EXERCISE: Return all of the records below verbatim.

EXTRACTED INFORMATION:
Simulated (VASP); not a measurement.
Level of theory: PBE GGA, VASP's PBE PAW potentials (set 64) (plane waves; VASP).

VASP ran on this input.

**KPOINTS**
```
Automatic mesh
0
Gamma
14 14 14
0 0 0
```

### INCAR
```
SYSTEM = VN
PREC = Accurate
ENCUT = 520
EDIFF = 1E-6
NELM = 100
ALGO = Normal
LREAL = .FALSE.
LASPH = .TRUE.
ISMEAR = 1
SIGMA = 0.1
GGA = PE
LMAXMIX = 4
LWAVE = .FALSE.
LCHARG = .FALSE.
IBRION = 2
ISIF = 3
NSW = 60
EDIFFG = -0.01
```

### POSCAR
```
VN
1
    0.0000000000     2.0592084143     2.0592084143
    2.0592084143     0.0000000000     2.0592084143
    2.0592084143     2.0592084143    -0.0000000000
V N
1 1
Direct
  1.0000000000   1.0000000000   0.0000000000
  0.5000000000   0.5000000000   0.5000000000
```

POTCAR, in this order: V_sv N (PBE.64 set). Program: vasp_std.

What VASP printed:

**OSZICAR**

SOLUTION:
Simulated (VASP); not a measurement.
Level of theory: PBE GGA, VASP's PBE PAW potentials (set 64) (plane waves; VASP).

VASP ran on this input.

**KPOINTS**
```
Automatic mesh
0
Gamma
14 14 14
0 0 0
```

### INCAR
```
SYSTEM = VN
PREC = Accurate
ENCUT = 520
EDIFF = 1E-6
NELM = 100
ALGO = Normal
LREAL = .FALSE.
LASPH = .TRUE.
ISMEAR = 1
SIGMA = 0.1
GGA = PE
LMAXMIX = 4
LWAVE = .FALSE.
LCHARG = .FALSE.
IBRION = 2
ISIF = 3
NSW = 60
EDIFFG = -0.01
```

### POSCAR
```
VN
1
    0.0000000000     2.0592084143     2.0592084143
    2.0592084143     0.0000000000     2.0592084143
    2.0592084143     2.0592084143    -0.0000000000
V N
1 1
Direct
  1.0000000000   1.0000000000   0.0000000000
  0.5000000000   0.5000000000   0.5000000000
```

POTCAR, in this order: V_sv N (PBE.64 set). Program: vasp_std.

What VASP printed:

**OSZICAR**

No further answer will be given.